**MATERIAL PROVIDED:**
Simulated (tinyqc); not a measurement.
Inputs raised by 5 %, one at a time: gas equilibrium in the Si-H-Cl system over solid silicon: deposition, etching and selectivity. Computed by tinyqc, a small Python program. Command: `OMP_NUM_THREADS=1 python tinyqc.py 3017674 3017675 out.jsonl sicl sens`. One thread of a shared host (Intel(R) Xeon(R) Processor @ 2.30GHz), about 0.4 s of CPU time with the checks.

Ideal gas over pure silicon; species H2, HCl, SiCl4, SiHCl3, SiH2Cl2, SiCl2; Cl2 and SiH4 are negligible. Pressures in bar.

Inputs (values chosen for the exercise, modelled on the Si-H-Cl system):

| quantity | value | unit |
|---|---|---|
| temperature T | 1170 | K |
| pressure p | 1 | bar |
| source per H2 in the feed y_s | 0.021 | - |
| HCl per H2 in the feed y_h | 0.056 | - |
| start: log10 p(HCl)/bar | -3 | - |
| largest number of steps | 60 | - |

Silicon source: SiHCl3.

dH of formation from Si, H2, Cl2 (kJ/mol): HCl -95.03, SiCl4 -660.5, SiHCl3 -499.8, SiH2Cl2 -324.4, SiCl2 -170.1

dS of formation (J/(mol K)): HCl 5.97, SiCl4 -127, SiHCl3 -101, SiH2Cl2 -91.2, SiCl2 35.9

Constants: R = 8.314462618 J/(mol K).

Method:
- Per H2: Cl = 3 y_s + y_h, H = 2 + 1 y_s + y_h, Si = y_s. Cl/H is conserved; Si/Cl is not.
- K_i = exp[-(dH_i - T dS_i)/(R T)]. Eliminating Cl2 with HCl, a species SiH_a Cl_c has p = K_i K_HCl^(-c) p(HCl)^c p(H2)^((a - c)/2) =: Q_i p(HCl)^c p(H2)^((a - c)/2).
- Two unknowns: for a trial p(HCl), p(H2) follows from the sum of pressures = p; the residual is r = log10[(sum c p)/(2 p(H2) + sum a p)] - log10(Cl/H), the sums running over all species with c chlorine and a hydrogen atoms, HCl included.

**ASSIGNED TASK:** Nothing but the lines above from the one containing "Silicon source: SiHCl3." through the one containing "- K_i = exp[-(dH_i" should appear in the answer, each repeated exactly.

**RESPONSE:**
Silicon source: SiHCl3.

dH of formation from Si, H2, Cl2 (kJ/mol): HCl -95.03, SiCl4 -660.5, SiHCl3 -499.8, SiH2Cl2 -324.4, SiCl2 -170.1

dS of formation (J/(mol K)): HCl 5.97, SiCl4 -127, SiHCl3 -101, SiH2Cl2 -91.2, SiCl2 35.9

Constants: R = 8.314462618 J/(mol K).

Method:
- Per H2: Cl = 3 y_s + y_h, H = 2 + 1 y_s + y_h, Si = y_s. Cl/H is conserved; Si/Cl is not.
- K_i = exp[-(dH_i - T dS_i)/(R T)]. Eliminating Cl2 with HCl, a species SiH_a Cl_c has p = K_i K_HCl^(-c) p(HCl)^c p(H2)^((a - c)/2) =: Q_i p(HCl)^c p(H2)^((a - c)/2).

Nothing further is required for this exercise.